WORK REQUEST: Repeat the lines from the line with "SiC with Fe" to the line with "Atom numbers follow" in the listing below, keeping both end lines and adding nothing.

SUPPLIED ENTRIES:
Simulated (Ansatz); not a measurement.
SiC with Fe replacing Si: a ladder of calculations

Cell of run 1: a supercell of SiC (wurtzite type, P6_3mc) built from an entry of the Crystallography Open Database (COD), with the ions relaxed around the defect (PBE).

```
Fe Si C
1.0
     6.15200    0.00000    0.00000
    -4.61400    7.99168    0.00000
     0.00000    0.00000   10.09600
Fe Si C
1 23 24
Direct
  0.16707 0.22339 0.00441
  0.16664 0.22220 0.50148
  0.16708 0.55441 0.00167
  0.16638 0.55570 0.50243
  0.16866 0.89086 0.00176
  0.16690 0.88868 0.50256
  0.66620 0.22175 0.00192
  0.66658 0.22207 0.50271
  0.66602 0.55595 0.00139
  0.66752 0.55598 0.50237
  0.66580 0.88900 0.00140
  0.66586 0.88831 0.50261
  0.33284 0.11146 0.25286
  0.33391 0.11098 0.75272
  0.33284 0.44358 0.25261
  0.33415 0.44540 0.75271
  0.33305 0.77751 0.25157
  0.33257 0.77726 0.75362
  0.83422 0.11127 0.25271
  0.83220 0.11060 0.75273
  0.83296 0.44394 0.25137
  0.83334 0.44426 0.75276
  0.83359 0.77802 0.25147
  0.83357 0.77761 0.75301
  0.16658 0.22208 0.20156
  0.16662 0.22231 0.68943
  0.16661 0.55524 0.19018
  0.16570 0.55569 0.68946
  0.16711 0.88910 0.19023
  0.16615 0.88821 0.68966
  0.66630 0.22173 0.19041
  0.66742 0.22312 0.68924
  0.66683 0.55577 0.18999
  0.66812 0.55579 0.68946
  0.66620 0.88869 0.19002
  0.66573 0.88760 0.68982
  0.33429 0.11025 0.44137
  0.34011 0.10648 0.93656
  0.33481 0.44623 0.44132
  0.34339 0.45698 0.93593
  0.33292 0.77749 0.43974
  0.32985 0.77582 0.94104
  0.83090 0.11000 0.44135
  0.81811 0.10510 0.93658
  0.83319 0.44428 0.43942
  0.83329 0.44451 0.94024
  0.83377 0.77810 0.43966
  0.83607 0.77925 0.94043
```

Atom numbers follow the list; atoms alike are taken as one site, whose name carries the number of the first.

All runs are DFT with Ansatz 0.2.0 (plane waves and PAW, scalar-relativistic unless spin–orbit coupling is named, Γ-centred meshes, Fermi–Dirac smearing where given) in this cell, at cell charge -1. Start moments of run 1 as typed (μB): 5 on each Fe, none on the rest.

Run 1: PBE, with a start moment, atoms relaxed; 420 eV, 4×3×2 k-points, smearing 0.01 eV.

WRITTEN RESPONSE:
SiC with Fe replacing Si: a ladder of calculations

Cell of run 1: a supercell of SiC (wurtzite type, P6_3mc) built from an entry of the Crystallography Open Database (COD), with the ions relaxed around the defect (PBE).

```
Fe Si C
1.0
     6.15200    0.00000    0.00000
    -4.61400    7.99168    0.00000
     0.00000    0.00000   10.09600
Fe Si C
1 23 24
Direct
  0.16707 0.22339 0.00441
  0.16664 0.22220 0.50148
  0.16708 0.55441 0.00167
  0.16638 0.55570 0.50243
  0.16866 0.89086 0.00176
  0.16690 0.88868 0.50256
  0.66620 0.22175 0.00192
  0.66658 0.22207 0.50271
  0.66602 0.55595 0.00139
  0.66752 0.55598 0.50237
  0.66580 0.88900 0.00140
  0.66586 0.88831 0.50261
  0.33284 0.11146 0.25286
  0.33391 0.11098 0.75272
  0.33284 0.44358 0.25261
  0.33415 0.44540 0.75271
  0.33305 0.77751 0.25157
  0.33257 0.77726 0.75362
  0.83422 0.11127 0.25271
  0.83220 0.11060 0.75273
  0.83296 0.44394 0.25137
  0.83334 0.44426 0.75276
  0.83359 0.77802 0.25147
  0.83357 0.77761 0.75301
  0.16658 0.22208 0.20156
  0.16662 0.22231 0.68943
  0.16661 0.55524 0.19018
  0.16570 0.55569 0.68946
  0.16711 0.88910 0.19023
  0.16615 0.88821 0.68966
  0.66630 0.22173 0.19041
  0.66742 0.22312 0.68924
  0.66683 0.55577 0.18999
  0.66812 0.55579 0.68946
  0.66620 0.88869 0.19002
  0.66573 0.88760 0.68982
  0.33429 0.11025 0.44137
  0.34011 0.10648 0.93656
  0.33481 0.44623 0.44132
  0.34339 0.45698 0.93593
  0.33292 0.77749 0.43974
  0.32985 0.77582 0.94104
  0.83090 0.11000 0.44135
  0.81811 0.10510 0.93658
  0.83319 0.44428 0.43942
  0.83329 0.44451 0.94024
  0.83377 0.77810 0.43966
  0.83607 0.77925 0.94043
```

Atom numbers follow the list; atoms alike are taken as one site, whose name carries the number of the first.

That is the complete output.